| ACTION ITEM |
The entries below must be repeated exactly. None may be skipped.

| DATASET EXTRACT |
>>>>

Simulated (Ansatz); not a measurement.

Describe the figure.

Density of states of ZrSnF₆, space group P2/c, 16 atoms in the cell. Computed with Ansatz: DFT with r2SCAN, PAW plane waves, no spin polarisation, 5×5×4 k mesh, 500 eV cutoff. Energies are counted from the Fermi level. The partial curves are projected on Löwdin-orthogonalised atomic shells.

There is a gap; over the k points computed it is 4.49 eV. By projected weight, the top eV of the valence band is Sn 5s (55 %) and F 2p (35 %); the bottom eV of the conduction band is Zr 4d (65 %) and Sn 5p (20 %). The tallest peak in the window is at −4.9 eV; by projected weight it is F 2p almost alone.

<<<<

| TASK OUTPUT |
Simulated (Ansatz); not a measurement.

Describe the figure.

Density of states of ZrSnF₆, space group P2/c, 16 atoms in the cell. Computed with Ansatz: DFT with r2SCAN, PAW plane waves, no spin polarisation, 5×5×4 k mesh, 500 eV cutoff. Energies are counted from the Fermi level. The partial curves are projected on Löwdin-orthogonalised atomic shells.

There is a gap; over the k points computed it is 4.49 eV. By projected weight, the top eV of the valence band is Sn 5s (55 %) and F 2p (35 %); the bottom eV of the conduction band is Zr 4d (65 %) and Sn 5p (20 %). The tallest peak in the window is at −4.9 eV; by projected weight it is F 2p almost alone.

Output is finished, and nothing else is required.